● Recorded information
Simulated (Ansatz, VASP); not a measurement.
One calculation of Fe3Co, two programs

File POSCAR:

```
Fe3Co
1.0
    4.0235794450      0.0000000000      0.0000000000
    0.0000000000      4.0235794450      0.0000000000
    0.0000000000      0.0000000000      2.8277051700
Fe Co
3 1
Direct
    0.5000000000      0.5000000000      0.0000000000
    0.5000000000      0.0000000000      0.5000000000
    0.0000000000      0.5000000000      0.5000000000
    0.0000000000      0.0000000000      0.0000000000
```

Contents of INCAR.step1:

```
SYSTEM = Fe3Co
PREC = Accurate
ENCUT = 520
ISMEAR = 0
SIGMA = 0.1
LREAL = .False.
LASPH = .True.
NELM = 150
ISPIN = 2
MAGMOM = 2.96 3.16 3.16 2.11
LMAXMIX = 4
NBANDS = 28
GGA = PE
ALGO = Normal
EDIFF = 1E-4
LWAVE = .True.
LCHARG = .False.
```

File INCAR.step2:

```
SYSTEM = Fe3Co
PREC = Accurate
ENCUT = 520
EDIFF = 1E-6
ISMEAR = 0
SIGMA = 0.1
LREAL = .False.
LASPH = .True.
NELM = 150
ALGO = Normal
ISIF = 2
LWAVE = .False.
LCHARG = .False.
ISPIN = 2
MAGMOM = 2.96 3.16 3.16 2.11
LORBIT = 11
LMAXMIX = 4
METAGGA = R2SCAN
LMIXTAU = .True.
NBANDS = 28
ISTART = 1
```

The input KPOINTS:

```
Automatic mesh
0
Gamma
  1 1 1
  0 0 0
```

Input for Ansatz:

● Work instruction
Write all the entries out again exactly as they are.

● Task output
Simulated (Ansatz, VASP); not a measurement.
One calculation of Fe3Co, two programs

File POSCAR:

```
Fe3Co
1.0
    4.0235794450      0.0000000000      0.0000000000
    0.0000000000      4.0235794450      0.0000000000
    0.0000000000      0.0000000000      2.8277051700
Fe Co
3 1
Direct
    0.5000000000      0.5000000000      0.0000000000
    0.5000000000      0.0000000000      0.5000000000
    0.0000000000      0.5000000000      0.5000000000
    0.0000000000      0.0000000000      0.0000000000
```

Contents of INCAR.step1:

```
SYSTEM = Fe3Co
PREC = Accurate
ENCUT = 520
ISMEAR = 0
SIGMA = 0.1
LREAL = .False.
LASPH = .True.
NELM = 150
ISPIN = 2
MAGMOM = 2.96 3.16 3.16 2.11
LMAXMIX = 4
NBANDS = 28
GGA = PE
ALGO = Normal
EDIFF = 1E-4
LWAVE = .True.
LCHARG = .False.
```

File INCAR.step2:

```
SYSTEM = Fe3Co
PREC = Accurate
ENCUT = 520
EDIFF = 1E-6
ISMEAR = 0
SIGMA = 0.1
LREAL = .False.
LASPH = .True.
NELM = 150
ALGO = Normal
ISIF = 2
LWAVE = .False.
LCHARG = .False.
ISPIN = 2
MAGMOM = 2.96 3.16 3.16 2.11
LORBIT = 11
LMAXMIX = 4
METAGGA = R2SCAN
LMIXTAU = .True.
NBANDS = 28
ISTART = 1
```

The input KPOINTS:

```
Automatic mesh
0
Gamma
  1 1 1
  0 0 0
```

Input for Ansatz:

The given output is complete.